__Data shown__:
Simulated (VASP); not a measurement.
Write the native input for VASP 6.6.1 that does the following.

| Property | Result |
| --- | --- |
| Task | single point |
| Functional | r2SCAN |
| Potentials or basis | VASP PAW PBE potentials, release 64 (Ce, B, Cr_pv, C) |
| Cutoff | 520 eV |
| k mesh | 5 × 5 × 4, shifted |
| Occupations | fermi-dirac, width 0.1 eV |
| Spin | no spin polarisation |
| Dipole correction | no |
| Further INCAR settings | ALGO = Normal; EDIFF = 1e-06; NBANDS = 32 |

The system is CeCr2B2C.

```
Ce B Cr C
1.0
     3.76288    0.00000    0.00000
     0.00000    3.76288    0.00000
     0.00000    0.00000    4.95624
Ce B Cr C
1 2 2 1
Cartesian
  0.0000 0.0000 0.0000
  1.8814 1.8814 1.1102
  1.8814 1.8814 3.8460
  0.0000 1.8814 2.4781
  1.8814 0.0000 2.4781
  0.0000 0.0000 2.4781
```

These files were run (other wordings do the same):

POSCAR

__Assigned task__: The answer must consist of every entry, set down exactly as given.

__Task response__:
Simulated (VASP); not a measurement.
Write the native input for VASP 6.6.1 that does the following.

| Property | Result |
| --- | --- |
| Task | single point |
| Functional | r2SCAN |
| Potentials or basis | VASP PAW PBE potentials, release 64 (Ce, B, Cr_pv, C) |
| Cutoff | 520 eV |
| k mesh | 5 × 5 × 4, shifted |
| Occupations | fermi-dirac, width 0.1 eV |
| Spin | no spin polarisation |
| Dipole correction | no |
| Further INCAR settings | ALGO = Normal; EDIFF = 1e-06; NBANDS = 32 |

The system is CeCr2B2C.

```
Ce B Cr C
1.0
     3.76288    0.00000    0.00000
     0.00000    3.76288    0.00000
     0.00000    0.00000    4.95624
Ce B Cr C
1 2 2 1
Cartesian
  0.0000 0.0000 0.0000
  1.8814 1.8814 1.1102
  1.8814 1.8814 3.8460
  0.0000 1.8814 2.4781
  1.8814 0.0000 2.4781
  0.0000 0.0000 2.4781
```

These files were run (other wordings do the same):

POSCAR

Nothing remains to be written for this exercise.